• **Work order**:
Print the records below from the first line through the line containing "Result: Energy over", both included, word for word.

• **Dataset**:
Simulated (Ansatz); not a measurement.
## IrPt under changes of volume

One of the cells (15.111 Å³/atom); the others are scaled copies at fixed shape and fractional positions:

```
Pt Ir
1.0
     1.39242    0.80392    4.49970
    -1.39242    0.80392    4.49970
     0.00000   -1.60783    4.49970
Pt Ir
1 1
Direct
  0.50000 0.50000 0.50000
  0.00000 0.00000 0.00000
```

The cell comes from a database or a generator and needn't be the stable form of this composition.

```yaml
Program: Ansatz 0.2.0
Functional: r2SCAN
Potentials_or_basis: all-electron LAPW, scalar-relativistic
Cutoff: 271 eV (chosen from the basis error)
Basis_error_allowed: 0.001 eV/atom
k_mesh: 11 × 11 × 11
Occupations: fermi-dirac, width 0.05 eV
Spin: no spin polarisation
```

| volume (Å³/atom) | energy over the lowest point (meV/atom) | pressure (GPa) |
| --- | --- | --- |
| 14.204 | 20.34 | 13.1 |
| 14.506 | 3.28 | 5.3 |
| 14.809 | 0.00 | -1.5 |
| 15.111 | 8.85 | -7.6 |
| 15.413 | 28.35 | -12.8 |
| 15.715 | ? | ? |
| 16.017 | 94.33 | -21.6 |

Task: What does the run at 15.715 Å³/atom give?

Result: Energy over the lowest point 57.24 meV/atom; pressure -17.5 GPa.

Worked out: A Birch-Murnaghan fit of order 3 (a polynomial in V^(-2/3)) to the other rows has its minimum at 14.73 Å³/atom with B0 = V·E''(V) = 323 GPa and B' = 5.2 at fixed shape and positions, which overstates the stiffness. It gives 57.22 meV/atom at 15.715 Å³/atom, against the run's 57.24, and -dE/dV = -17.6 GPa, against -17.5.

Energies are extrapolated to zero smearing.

• **Response**:
Simulated (Ansatz); not a measurement.
## IrPt under changes of volume

One of the cells (15.111 Å³/atom); the others are scaled copies at fixed shape and fractional positions:

```
Pt Ir
1.0
     1.39242    0.80392    4.49970
    -1.39242    0.80392    4.49970
     0.00000   -1.60783    4.49970
Pt Ir
1 1
Direct
  0.50000 0.50000 0.50000
  0.00000 0.00000 0.00000
```

The cell comes from a database or a generator and needn't be the stable form of this composition.

```yaml
Program: Ansatz 0.2.0
Functional: r2SCAN
Potentials_or_basis: all-electron LAPW, scalar-relativistic
Cutoff: 271 eV (chosen from the basis error)
Basis_error_allowed: 0.001 eV/atom
k_mesh: 11 × 11 × 11
Occupations: fermi-dirac, width 0.05 eV
Spin: no spin polarisation
```

| volume (Å³/atom) | energy over the lowest point (meV/atom) | pressure (GPa) |
| --- | --- | --- |
| 14.204 | 20.34 | 13.1 |
| 14.506 | 3.28 | 5.3 |
| 14.809 | 0.00 | -1.5 |
| 15.111 | 8.85 | -7.6 |
| 15.413 | 28.35 | -12.8 |
| 15.715 | ? | ? |
| 16.017 | 94.33 | -21.6 |

Task: What does the run at 15.715 Å³/atom give?

Result: Energy over the lowest point 57.24 meV/atom; pressure -17.5 GPa.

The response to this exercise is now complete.